────────────────

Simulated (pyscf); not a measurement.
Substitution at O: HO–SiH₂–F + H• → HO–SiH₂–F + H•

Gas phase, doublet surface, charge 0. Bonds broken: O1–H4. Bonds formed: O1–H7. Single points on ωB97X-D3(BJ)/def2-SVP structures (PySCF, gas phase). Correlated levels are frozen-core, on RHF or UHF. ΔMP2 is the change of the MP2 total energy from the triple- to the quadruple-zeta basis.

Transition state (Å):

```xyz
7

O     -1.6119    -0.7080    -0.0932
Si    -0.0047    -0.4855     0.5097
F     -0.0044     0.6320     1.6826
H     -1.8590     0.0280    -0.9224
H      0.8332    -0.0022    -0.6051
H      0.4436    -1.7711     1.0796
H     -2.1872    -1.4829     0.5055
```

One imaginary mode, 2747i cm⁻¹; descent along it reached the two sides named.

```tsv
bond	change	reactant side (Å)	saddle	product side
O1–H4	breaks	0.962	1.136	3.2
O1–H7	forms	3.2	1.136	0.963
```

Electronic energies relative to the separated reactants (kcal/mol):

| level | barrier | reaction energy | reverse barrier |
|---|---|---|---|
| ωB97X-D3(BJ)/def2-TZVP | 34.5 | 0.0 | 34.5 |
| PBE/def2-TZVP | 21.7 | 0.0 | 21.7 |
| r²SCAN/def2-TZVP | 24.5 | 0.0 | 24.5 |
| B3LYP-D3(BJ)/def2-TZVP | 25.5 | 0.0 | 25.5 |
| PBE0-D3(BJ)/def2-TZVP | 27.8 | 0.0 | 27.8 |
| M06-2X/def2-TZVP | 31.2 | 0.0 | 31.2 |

────────────────

**Required action:** Using the data above, print exactly the lines from the line that contains "0.0 | 25.5 |" through the line that contains "0.0 | 27.8 |", with both included.

**Task answer:**
| B3LYP-D3(BJ)/def2-TZVP | 25.5 | 0.0 | 25.5 |
| PBE0-D3(BJ)/def2-TZVP | 27.8 | 0.0 | 27.8 |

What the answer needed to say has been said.